> [Brief] Since each line must match the original, copy out the records with no differences at all.

> [Data listing]
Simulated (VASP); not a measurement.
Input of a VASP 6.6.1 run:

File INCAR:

> [Response area]
Simulated (VASP); not a measurement.
Input of a VASP 6.6.1 run:

File INCAR:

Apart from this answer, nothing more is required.